PROVIDED DATA:
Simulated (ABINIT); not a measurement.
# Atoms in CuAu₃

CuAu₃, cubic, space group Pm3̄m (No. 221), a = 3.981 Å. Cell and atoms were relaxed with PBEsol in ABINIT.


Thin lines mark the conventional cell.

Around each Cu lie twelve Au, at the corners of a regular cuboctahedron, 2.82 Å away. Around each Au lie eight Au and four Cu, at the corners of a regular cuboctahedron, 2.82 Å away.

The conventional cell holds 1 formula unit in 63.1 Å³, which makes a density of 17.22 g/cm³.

ASSIGNMENT: Each line of the data above needs to be returned exactly.

RESULT:
Simulated (ABINIT); not a measurement.
# Atoms in CuAu₃

CuAu₃, cubic, space group Pm3̄m (No. 221), a = 3.981 Å. Cell and atoms were relaxed with PBEsol in ABINIT.


Thin lines mark the conventional cell.

Around each Cu lie twelve Au, at the corners of a regular cuboctahedron, 2.82 Å away. Around each Au lie eight Au and four Cu, at the corners of a regular cuboctahedron, 2.82 Å away.

The conventional cell holds 1 formula unit in 63.1 Å³, which makes a density of 17.22 g/cm³.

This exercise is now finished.